REQUIRED ACTION
Reproduce only the stretch of entries below that begins at the first line and ends at the line holding "# P2Sr2Ag2, LDA".

Segment Open

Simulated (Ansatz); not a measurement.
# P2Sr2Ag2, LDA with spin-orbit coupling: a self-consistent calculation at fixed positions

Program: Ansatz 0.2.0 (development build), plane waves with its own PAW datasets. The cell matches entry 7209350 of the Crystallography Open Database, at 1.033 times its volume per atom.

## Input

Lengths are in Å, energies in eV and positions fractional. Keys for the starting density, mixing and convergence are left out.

Segment Closed

YOUR RESPONSE
Simulated (Ansatz); not a measurement.
# P2Sr2Ag2, LDA with spin-orbit coupling: a self-consistent calculation at fixed positions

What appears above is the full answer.